WORK ORDER => The entries below need to be transcribed verbatim.

THE DATA =>
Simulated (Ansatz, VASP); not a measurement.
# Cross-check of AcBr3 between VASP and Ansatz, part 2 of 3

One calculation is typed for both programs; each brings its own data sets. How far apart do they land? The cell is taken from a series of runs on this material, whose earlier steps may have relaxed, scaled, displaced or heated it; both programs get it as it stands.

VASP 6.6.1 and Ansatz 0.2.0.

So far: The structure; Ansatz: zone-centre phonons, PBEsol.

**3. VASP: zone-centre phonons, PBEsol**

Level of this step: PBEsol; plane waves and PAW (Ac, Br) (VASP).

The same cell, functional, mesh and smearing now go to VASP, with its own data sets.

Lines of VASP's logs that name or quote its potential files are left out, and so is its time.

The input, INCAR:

YOUR SOLUTION =>
Simulated (Ansatz, VASP); not a measurement.
# Cross-check of AcBr3 between VASP and Ansatz, part 2 of 3

One calculation is typed for both programs; each brings its own data sets. How far apart do they land? The cell is taken from a series of runs on this material, whose earlier steps may have relaxed, scaled, displaced or heated it; both programs get it as it stands.

VASP 6.6.1 and Ansatz 0.2.0.

So far: The structure; Ansatz: zone-centre phonons, PBEsol.

**3. VASP: zone-centre phonons, PBEsol**

Level of this step: PBEsol; plane waves and PAW (Ac, Br) (VASP).

The same cell, functional, mesh and smearing now go to VASP, with its own data sets.

Lines of VASP's logs that name or quote its potential files are left out, and so is its time.

The input, INCAR:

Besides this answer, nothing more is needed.